- Brief -
Copy the records below word for word. Stop after the line that contains "Aim: predict the".

Entries provided below:

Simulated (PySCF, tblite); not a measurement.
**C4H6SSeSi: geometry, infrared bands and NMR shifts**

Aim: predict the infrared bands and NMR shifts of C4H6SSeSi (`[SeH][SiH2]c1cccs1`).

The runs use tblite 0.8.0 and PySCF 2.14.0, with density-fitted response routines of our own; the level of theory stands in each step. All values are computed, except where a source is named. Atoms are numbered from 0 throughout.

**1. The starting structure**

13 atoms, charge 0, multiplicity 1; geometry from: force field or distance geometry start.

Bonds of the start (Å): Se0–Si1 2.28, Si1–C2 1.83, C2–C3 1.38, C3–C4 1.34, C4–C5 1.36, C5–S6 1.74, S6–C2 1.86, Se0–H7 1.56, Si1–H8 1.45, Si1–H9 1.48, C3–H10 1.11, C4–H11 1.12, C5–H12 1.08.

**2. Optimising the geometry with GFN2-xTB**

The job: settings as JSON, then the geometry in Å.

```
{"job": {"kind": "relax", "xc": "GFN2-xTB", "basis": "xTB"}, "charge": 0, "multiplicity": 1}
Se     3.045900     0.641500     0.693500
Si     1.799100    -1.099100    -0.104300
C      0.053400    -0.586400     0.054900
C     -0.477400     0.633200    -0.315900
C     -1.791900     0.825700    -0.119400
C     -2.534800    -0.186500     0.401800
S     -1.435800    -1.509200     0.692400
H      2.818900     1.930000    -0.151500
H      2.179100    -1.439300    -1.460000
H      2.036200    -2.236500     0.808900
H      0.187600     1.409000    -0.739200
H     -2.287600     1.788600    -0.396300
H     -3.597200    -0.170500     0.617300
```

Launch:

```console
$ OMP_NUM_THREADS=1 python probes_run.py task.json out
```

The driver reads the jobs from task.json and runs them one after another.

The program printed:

End of Entries provided.

- Task response -
Simulated (PySCF, tblite); not a measurement.
**C4H6SSeSi: geometry, infrared bands and NMR shifts**

Aim: predict the infrared bands and NMR shifts of C4H6SSeSi (`[SeH][SiH2]c1cccs1`).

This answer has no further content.